Data listing:
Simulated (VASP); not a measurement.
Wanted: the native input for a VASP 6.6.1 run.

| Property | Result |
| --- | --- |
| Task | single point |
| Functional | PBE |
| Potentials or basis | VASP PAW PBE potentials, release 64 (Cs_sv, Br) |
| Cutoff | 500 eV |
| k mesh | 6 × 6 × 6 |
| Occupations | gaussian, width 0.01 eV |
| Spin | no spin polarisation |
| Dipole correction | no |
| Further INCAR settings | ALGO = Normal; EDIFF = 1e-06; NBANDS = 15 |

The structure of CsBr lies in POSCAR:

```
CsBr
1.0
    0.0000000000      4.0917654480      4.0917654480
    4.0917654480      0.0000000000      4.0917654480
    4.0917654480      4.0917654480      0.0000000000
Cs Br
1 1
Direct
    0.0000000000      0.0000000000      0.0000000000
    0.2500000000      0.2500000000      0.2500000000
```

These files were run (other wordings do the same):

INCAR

Action item: Of the lines above, extract only those from the line with "spin polarisation |" to the line with "These files were", both included, exactly as written.

Solution:
| Spin | no spin polarisation |
| Dipole correction | no |
| Further INCAR settings | ALGO = Normal; EDIFF = 1e-06; NBANDS = 15 |

The structure of CsBr lies in POSCAR:

```
CsBr
1.0
    0.0000000000      4.0917654480      4.0917654480
    4.0917654480      0.0000000000      4.0917654480
    4.0917654480      4.0917654480      0.0000000000
Cs Br
1 1
Direct
    0.0000000000      0.0000000000      0.0000000000
    0.2500000000      0.2500000000      0.2500000000
```

These files were run (other wordings do the same):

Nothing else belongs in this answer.